Take the material below and reproduce, word for word, only the lines from the line with "- Occupations: fermi-dirac, width 0.1 eV" through the line with "- Dipole correction: no".

Given records START

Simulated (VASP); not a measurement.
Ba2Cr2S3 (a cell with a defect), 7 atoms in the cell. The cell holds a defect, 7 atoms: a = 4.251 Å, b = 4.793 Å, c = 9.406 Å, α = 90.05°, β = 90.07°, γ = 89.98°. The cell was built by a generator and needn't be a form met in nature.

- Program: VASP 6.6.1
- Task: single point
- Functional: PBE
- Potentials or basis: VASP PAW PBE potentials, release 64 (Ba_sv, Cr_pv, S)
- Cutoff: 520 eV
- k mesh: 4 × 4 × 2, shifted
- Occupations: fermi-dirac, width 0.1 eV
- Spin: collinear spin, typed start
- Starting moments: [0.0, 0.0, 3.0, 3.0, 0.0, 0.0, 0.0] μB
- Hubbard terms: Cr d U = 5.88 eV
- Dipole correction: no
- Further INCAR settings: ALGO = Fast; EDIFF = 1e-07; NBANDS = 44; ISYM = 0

Given records END

_Exercise answer_
- Occupations: fermi-dirac, width 0.1 eV
- Spin: collinear spin, typed start
- Starting moments: [0.0, 0.0, 3.0, 3.0, 0.0, 0.0, 0.0] μB
- Hubbard terms: Cr d U = 5.88 eV
- Dipole correction: no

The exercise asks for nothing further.